§ ACTIVITY:
All of the material must be duplicated exactly, line by line.

►
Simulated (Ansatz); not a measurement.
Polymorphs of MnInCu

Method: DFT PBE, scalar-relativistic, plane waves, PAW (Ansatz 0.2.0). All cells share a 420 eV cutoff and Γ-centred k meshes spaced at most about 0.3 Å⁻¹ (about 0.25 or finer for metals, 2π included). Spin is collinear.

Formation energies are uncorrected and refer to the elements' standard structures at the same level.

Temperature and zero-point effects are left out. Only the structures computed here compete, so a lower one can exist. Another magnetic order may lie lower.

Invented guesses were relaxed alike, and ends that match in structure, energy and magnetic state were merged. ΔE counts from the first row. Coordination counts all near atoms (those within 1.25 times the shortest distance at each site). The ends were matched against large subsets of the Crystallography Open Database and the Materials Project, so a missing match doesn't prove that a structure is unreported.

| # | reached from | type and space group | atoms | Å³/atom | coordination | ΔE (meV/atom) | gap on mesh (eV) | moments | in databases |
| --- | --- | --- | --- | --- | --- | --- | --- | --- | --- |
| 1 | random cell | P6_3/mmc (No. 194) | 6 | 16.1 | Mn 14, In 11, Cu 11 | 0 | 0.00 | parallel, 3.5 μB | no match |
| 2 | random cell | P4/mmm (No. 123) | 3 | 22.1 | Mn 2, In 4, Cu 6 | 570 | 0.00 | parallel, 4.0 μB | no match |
◄

§ ANSWER SECTION:
Simulated (Ansatz); not a measurement.
Polymorphs of MnInCu

Method: DFT PBE, scalar-relativistic, plane waves, PAW (Ansatz 0.2.0). All cells share a 420 eV cutoff and Γ-centred k meshes spaced at most about 0.3 Å⁻¹ (about 0.25 or finer for metals, 2π included). Spin is collinear.

Formation energies are uncorrected and refer to the elements' standard structures at the same level.

Temperature and zero-point effects are left out. Only the structures computed here compete, so a lower one can exist. Another magnetic order may lie lower.

Invented guesses were relaxed alike, and ends that match in structure, energy and magnetic state were merged. ΔE counts from the first row. Coordination counts all near atoms (those within 1.25 times the shortest distance at each site). The ends were matched against large subsets of the Crystallography Open Database and the Materials Project, so a missing match doesn't prove that a structure is unreported.

| # | reached from | type and space group | atoms | Å³/atom | coordination | ΔE (meV/atom) | gap on mesh (eV) | moments | in databases |
| --- | --- | --- | --- | --- | --- | --- | --- | --- | --- |
| 1 | random cell | P6_3/mmc (No. 194) | 6 | 16.1 | Mn 14, In 11, Cu 11 | 0 | 0.00 | parallel, 3.5 μB | no match |
| 2 | random cell | P4/mmm (No. 123) | 3 | 22.1 | Mn 2, In 4, Cu 6 | 570 | 0.00 | parallel, 4.0 μB | no match |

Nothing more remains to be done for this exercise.